Action item -
Every line from the start of the listing below through the line that contains "mesh: 5 × 5 × 2" is to be reproduced word for word.

Study material Start Marker
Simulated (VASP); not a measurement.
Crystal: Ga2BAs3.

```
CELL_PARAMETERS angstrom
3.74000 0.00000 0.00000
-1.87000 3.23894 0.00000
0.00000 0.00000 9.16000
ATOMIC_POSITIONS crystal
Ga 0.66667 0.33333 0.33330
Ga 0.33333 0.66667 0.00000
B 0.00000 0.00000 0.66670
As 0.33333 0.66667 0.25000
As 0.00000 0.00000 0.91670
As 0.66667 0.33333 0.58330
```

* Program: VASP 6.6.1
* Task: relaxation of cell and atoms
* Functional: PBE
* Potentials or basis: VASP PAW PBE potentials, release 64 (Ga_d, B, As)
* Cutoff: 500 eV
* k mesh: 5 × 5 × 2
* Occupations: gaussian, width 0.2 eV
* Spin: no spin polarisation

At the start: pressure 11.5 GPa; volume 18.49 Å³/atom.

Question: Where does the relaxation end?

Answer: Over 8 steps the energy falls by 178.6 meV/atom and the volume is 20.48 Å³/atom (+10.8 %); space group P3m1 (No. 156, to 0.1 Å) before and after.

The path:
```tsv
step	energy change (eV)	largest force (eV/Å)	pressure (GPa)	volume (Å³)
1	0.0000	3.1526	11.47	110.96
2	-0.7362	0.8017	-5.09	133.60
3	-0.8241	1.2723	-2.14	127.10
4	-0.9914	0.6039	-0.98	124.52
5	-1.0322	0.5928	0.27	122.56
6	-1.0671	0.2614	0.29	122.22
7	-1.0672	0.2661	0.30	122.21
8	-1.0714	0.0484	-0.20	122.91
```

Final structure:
Study material End Marker

Written response -
Simulated (VASP); not a measurement.
Crystal: Ga2BAs3.

```
CELL_PARAMETERS angstrom
3.74000 0.00000 0.00000
-1.87000 3.23894 0.00000
0.00000 0.00000 9.16000
ATOMIC_POSITIONS crystal
Ga 0.66667 0.33333 0.33330
Ga 0.33333 0.66667 0.00000
B 0.00000 0.00000 0.66670
As 0.33333 0.66667 0.25000
As 0.00000 0.00000 0.91670
As 0.66667 0.33333 0.58330
```

* Program: VASP 6.6.1
* Task: relaxation of cell and atoms
* Functional: PBE
* Potentials or basis: VASP PAW PBE potentials, release 64 (Ga_d, B, As)
* Cutoff: 500 eV
* k mesh: 5 × 5 × 2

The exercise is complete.